- [WORK ITEM]: The complete listing should be restated exactly.

= Beginning of Section =

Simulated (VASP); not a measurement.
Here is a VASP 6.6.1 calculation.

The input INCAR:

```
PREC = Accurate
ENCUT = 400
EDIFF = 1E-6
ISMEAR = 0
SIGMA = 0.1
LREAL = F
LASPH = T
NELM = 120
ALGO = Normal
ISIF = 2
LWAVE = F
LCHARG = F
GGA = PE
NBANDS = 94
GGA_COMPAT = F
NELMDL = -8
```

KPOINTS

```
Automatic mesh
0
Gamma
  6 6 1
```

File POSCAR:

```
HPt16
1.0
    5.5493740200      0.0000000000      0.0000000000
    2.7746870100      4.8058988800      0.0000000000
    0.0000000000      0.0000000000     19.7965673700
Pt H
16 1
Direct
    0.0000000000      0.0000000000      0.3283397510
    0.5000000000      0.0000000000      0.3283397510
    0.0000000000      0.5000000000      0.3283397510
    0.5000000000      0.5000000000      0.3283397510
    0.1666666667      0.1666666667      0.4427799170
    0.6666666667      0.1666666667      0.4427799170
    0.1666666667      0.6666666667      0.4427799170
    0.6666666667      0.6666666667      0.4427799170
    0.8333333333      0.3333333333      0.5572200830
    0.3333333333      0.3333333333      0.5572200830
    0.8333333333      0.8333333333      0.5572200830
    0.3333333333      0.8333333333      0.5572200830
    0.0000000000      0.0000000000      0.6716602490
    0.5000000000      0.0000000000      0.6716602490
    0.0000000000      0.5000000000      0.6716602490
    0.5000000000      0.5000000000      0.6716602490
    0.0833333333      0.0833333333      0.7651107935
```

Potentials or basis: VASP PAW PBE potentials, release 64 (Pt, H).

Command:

= End of Section =

- [PROBLEM SOLUTION]:
Simulated (VASP); not a measurement.
Here is a VASP 6.6.1 calculation.

The input INCAR:

```
PREC = Accurate
ENCUT = 400
EDIFF = 1E-6
ISMEAR = 0
SIGMA = 0.1
LREAL = F
LASPH = T
NELM = 120
ALGO = Normal
ISIF = 2
LWAVE = F
LCHARG = F
GGA = PE
NBANDS = 94
GGA_COMPAT = F
NELMDL = -8
```

KPOINTS

```
Automatic mesh
0
Gamma
  6 6 1
```

File POSCAR:

```
HPt16
1.0
    5.5493740200      0.0000000000      0.0000000000
    2.7746870100      4.8058988800      0.0000000000
    0.0000000000      0.0000000000     19.7965673700
Pt H
16 1
Direct
    0.0000000000      0.0000000000      0.3283397510
    0.5000000000      0.0000000000      0.3283397510
    0.0000000000      0.5000000000      0.3283397510
    0.5000000000      0.5000000000      0.3283397510
    0.1666666667      0.1666666667      0.4427799170
    0.6666666667      0.1666666667      0.4427799170
    0.1666666667      0.6666666667      0.4427799170
    0.6666666667      0.6666666667      0.4427799170
    0.8333333333      0.3333333333      0.5572200830
    0.3333333333      0.3333333333      0.5572200830
    0.8333333333      0.8333333333      0.5572200830
    0.3333333333      0.8333333333      0.5572200830
    0.0000000000      0.0000000000      0.6716602490
    0.5000000000      0.0000000000      0.6716602490
    0.0000000000      0.5000000000      0.6716602490
    0.5000000000      0.5000000000      0.6716602490
    0.0833333333      0.0833333333      0.7651107935
```

Potentials or basis: VASP PAW PBE potentials, release 64 (Pt, H).

Command:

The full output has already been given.